◆ **REQUIREMENT**:
The data needs to be returned in full, exactly as it reads.

+++ ENTRIES SHOWN +++

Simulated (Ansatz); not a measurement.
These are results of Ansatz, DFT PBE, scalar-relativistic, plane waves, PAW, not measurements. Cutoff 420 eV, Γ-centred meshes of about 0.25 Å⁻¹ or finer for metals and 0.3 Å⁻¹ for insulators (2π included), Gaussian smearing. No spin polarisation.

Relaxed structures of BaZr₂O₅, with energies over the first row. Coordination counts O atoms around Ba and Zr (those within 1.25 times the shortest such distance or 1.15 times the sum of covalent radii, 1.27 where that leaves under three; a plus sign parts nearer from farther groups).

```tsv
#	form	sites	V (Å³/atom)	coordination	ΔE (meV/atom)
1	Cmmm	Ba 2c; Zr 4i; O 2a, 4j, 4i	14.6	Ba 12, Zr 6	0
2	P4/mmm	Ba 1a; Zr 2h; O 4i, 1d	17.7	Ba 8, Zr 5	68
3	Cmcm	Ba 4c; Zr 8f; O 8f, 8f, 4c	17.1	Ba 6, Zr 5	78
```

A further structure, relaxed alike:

+++

◆ **EXPECTED ANSWER**:
Simulated (Ansatz); not a measurement.
These are results of Ansatz, DFT PBE, scalar-relativistic, plane waves, PAW, not measurements. Cutoff 420 eV, Γ-centred meshes of about 0.25 Å⁻¹ or finer for metals and 0.3 Å⁻¹ for insulators (2π included), Gaussian smearing. No spin polarisation.

Relaxed structures of BaZr₂O₅, with energies over the first row. Coordination counts O atoms around Ba and Zr (those within 1.25 times the shortest such distance or 1.15 times the sum of covalent radii, 1.27 where that leaves under three; a plus sign parts nearer from farther groups).

```tsv
#	form	sites	V (Å³/atom)	coordination	ΔE (meV/atom)
1	Cmmm	Ba 2c; Zr 4i; O 2a, 4j, 4i	14.6	Ba 12, Zr 6	0
2	P4/mmm	Ba 1a; Zr 2h; O 4i, 1d	17.7	Ba 8, Zr 5	68
3	Cmcm	Ba 4c; Zr 8f; O 8f, 8f, 4c	17.1	Ba 6, Zr 5	78
```

A further structure, relaxed alike:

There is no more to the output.